ACTION ITEM: Please restate the listing below in full, word for word.

START SOURCE MATERIAL

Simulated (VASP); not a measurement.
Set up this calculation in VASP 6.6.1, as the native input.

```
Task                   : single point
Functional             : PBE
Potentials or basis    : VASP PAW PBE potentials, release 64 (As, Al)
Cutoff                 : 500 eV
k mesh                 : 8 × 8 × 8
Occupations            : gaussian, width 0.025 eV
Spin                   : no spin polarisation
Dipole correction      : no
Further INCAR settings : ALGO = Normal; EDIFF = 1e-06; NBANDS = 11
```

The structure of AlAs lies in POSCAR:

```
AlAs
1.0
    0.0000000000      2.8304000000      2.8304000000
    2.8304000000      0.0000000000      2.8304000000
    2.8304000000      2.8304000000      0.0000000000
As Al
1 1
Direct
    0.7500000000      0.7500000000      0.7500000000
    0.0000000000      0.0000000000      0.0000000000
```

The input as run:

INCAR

END SOURCE MATERIAL

WRITTEN RESPONSE:
Simulated (VASP); not a measurement.
Set up this calculation in VASP 6.6.1, as the native input.

```
Task                   : single point
Functional             : PBE
Potentials or basis    : VASP PAW PBE potentials, release 64 (As, Al)
Cutoff                 : 500 eV
k mesh                 : 8 × 8 × 8
Occupations            : gaussian, width 0.025 eV
Spin                   : no spin polarisation
Dipole correction      : no
Further INCAR settings : ALGO = Normal; EDIFF = 1e-06; NBANDS = 11
```

The structure of AlAs lies in POSCAR:

```
AlAs
1.0
    0.0000000000      2.8304000000      2.8304000000
    2.8304000000      0.0000000000      2.8304000000
    2.8304000000      2.8304000000      0.0000000000
As Al
1 1
Direct
    0.7500000000      0.7500000000      0.7500000000
    0.0000000000      0.0000000000      0.0000000000
```

The input as run:

INCAR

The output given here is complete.